(Record set begins)

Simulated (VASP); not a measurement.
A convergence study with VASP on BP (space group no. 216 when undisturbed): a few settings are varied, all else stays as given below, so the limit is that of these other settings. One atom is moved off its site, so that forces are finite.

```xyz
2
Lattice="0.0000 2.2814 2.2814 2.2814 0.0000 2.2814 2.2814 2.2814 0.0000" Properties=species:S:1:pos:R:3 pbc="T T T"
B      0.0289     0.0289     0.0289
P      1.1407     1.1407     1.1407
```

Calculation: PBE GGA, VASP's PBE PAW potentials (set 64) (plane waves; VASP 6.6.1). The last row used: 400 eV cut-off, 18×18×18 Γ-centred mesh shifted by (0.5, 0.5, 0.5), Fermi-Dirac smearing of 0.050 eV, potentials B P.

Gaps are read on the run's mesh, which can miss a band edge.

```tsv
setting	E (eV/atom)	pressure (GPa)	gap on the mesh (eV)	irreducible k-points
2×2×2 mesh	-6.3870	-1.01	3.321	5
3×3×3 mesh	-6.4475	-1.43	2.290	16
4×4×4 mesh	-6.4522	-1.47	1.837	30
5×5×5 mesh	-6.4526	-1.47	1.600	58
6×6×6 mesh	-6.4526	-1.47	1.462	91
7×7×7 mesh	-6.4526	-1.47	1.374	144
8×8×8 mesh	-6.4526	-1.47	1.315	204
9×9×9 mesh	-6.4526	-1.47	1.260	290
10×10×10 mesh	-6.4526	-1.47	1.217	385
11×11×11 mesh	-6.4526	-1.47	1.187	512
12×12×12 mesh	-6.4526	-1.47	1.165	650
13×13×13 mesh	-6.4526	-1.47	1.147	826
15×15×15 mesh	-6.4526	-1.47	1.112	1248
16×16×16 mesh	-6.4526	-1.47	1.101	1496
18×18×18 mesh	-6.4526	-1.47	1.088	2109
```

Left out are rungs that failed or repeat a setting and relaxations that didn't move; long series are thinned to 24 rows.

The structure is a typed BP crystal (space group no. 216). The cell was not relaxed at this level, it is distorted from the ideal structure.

(Record set ends)

In the listing above, locate the line with "A convergence study" and the line with "Left out are", then extract exactly those lines and every line between them, and nothing more.

A convergence study with VASP on BP (space group no. 216 when undisturbed): a few settings are varied, all else stays as given below, so the limit is that of these other settings. One atom is moved off its site, so that forces are finite.

```xyz
2
Lattice="0.0000 2.2814 2.2814 2.2814 0.0000 2.2814 2.2814 2.2814 0.0000" Properties=species:S:1:pos:R:3 pbc="T T T"
B      0.0289     0.0289     0.0289
P      1.1407     1.1407     1.1407
```

Calculation: PBE GGA, VASP's PBE PAW potentials (set 64) (plane waves; VASP 6.6.1). The last row used: 400 eV cut-off, 18×18×18 Γ-centred mesh shifted by (0.5, 0.5, 0.5), Fermi-Dirac smearing of 0.050 eV, potentials B P.

Gaps are read on the run's mesh, which can miss a band edge.

```tsv
setting	E (eV/atom)	pressure (GPa)	gap on the mesh (eV)	irreducible k-points
2×2×2 mesh	-6.3870	-1.01	3.321	5
3×3×3 mesh	-6.4475	-1.43	2.290	16
4×4×4 mesh	-6.4522	-1.47	1.837	30
5×5×5 mesh	-6.4526	-1.47	1.600	58
6×6×6 mesh	-6.4526	-1.47	1.462	91
7×7×7 mesh	-6.4526	-1.47	1.374	144
8×8×8 mesh	-6.4526	-1.47	1.315	204
9×9×9 mesh	-6.4526	-1.47	1.260	290
10×10×10 mesh	-6.4526	-1.47	1.217	385
11×11×11 mesh	-6.4526	-1.47	1.187	512
12×12×12 mesh	-6.4526	-1.47	1.165	650
13×13×13 mesh	-6.4526	-1.47	1.147	826
15×15×15 mesh	-6.4526	-1.47	1.112	1248
16×16×16 mesh	-6.4526	-1.47	1.101	1496
18×18×18 mesh	-6.4526	-1.47	1.088	2109
```

Left out are rungs that failed or repeat a setting and relaxations that didn't move; long series are thinned to 24 rows.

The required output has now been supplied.